□ □ □
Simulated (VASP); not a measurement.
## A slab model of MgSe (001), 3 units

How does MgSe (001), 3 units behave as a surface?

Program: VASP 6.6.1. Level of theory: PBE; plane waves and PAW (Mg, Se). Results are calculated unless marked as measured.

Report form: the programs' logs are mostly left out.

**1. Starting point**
□ □ □

◆ TASK ITEM
Each entry above is to be written out exactly.

◆ TASK RESULT
Simulated (VASP); not a measurement.
## A slab model of MgSe (001), 3 units

How does MgSe (001), 3 units behave as a surface?

Program: VASP 6.6.1. Level of theory: PBE; plane waves and PAW (Mg, Se). Results are calculated unless marked as measured.

Report form: the programs' logs are mostly left out.

**1. Starting point**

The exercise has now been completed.